* **Work instruction**
From the first line of the entries below, reproduce everything exactly through the line with "these potentials) |", and nothing more.

----------

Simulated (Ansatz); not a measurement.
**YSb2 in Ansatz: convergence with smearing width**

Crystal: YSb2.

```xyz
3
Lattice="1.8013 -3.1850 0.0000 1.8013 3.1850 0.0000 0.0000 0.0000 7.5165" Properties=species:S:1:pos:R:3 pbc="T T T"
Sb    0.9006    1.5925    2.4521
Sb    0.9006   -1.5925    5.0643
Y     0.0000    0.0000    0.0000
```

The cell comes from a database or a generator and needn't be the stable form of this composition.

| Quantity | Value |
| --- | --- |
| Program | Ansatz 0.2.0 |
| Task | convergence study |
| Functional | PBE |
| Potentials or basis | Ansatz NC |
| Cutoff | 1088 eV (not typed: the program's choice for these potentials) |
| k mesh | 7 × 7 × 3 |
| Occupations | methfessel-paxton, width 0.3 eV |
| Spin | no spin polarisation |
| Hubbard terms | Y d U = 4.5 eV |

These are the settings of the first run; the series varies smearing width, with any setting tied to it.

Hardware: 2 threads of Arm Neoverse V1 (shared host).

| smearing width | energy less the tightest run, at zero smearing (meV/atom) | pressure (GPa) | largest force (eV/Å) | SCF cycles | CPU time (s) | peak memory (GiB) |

----------

* **Exercise solution**
Simulated (Ansatz); not a measurement.
**YSb2 in Ansatz: convergence with smearing width**

Crystal: YSb2.

```xyz
3
Lattice="1.8013 -3.1850 0.0000 1.8013 3.1850 0.0000 0.0000 0.0000 7.5165" Properties=species:S:1:pos:R:3 pbc="T T T"
Sb    0.9006    1.5925    2.4521
Sb    0.9006   -1.5925    5.0643
Y     0.0000    0.0000    0.0000
```

The cell comes from a database or a generator and needn't be the stable form of this composition.

| Quantity | Value |
| --- | --- |
| Program | Ansatz 0.2.0 |
| Task | convergence study |
| Functional | PBE |
| Potentials or basis | Ansatz NC |
| Cutoff | 1088 eV (not typed: the program's choice for these potentials) |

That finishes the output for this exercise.